......
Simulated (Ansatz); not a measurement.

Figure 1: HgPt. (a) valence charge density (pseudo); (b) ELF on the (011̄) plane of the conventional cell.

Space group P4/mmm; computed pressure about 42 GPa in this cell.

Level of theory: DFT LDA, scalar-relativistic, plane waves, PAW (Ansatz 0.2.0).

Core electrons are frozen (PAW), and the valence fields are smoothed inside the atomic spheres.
......

EXERCISE: The records above are to be transcribed exactly and completely.

ANSWER SPACE:
Simulated (Ansatz); not a measurement.

Figure 1: HgPt. (a) valence charge density (pseudo); (b) ELF on the (011̄) plane of the conventional cell.

Space group P4/mmm; computed pressure about 42 GPa in this cell.

Level of theory: DFT LDA, scalar-relativistic, plane waves, PAW (Ansatz 0.2.0).

Core electrons are frozen (PAW), and the valence fields are smoothed inside the atomic spheres.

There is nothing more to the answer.